Work order:
Set down, character for character, everything in the records below from the line holding "13.4 | -7.74 |" down to the line holding "0 | 2.770 | 10.0 | 0.00 |", and no other line.

Dataset extract:
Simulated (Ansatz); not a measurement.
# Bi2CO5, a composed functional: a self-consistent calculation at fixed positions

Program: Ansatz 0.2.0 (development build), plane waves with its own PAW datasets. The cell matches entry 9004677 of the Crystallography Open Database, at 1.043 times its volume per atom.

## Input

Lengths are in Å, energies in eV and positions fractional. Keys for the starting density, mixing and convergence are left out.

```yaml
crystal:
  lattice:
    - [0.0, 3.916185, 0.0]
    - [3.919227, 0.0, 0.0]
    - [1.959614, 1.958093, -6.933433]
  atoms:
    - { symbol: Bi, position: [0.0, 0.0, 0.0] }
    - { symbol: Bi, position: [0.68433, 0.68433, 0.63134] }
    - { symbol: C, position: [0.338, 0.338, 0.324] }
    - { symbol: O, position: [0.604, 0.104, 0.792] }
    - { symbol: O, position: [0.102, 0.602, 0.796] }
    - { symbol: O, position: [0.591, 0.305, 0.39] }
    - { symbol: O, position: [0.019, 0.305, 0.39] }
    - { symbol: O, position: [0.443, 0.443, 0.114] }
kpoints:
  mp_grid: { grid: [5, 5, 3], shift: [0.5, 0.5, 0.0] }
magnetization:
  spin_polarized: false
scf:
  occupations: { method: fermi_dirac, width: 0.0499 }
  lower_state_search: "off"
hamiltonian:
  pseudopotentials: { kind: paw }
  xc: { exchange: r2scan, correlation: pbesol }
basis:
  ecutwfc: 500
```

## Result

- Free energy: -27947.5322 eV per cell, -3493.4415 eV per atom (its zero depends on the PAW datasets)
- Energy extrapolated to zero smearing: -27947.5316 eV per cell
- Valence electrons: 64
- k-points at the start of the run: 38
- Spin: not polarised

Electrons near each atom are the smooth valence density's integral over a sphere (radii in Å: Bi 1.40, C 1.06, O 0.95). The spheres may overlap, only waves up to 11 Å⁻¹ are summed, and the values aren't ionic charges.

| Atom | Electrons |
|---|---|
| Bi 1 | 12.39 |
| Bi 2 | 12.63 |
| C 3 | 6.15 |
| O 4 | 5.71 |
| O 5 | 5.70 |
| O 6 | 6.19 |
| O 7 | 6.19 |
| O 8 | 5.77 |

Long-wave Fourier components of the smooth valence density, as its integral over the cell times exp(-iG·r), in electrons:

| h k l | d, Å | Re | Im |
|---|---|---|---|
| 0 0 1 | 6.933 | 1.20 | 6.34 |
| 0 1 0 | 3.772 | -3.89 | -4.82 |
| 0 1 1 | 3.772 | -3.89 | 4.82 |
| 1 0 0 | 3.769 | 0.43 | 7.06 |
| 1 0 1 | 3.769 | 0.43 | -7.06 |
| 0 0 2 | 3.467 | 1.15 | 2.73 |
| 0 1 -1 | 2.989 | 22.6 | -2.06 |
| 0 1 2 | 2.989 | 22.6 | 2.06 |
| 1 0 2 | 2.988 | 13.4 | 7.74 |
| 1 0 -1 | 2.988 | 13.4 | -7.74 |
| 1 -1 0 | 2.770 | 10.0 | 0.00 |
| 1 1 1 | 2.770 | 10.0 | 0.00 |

Answer area:
| 1 0 -1 | 2.988 | 13.4 | -7.74 |
| 1 -1 0 | 2.770 | 10.0 | 0.00 |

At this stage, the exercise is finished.